+++ DATA LISTING

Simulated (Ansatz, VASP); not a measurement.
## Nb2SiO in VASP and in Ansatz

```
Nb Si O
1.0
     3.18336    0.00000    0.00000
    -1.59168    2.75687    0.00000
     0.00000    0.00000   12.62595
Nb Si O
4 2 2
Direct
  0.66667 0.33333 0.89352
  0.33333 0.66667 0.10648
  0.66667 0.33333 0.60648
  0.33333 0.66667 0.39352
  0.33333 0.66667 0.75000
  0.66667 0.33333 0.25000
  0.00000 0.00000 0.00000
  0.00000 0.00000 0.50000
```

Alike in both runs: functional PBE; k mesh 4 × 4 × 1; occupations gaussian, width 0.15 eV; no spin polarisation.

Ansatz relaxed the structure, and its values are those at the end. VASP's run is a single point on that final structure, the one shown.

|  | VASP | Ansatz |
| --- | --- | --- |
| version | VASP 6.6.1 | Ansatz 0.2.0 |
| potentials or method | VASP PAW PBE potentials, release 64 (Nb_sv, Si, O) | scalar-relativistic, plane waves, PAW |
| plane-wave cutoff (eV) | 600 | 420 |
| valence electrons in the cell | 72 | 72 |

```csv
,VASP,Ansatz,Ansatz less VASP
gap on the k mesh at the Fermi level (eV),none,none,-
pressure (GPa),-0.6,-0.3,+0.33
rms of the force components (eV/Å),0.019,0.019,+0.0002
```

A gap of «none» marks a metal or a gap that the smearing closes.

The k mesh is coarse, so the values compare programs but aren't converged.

++++++

WORK ORDER = Print, please, the lines above from the very first through the one that holds "Alike in both", both included, word for word and with nothing else.

RESPONSE BOX =
Simulated (Ansatz, VASP); not a measurement.
## Nb2SiO in VASP and in Ansatz

```
Nb Si O
1.0
     3.18336    0.00000    0.00000
    -1.59168    2.75687    0.00000
     0.00000    0.00000   12.62595
Nb Si O
4 2 2
Direct
  0.66667 0.33333 0.89352
  0.33333 0.66667 0.10648
  0.66667 0.33333 0.60648
  0.33333 0.66667 0.39352
  0.33333 0.66667 0.75000
  0.66667 0.33333 0.25000
  0.00000 0.00000 0.00000
  0.00000 0.00000 0.50000
```

Alike in both runs: functional PBE; k mesh 4 × 4 × 1; occupations gaussian, width 0.15 eV; no spin polarisation.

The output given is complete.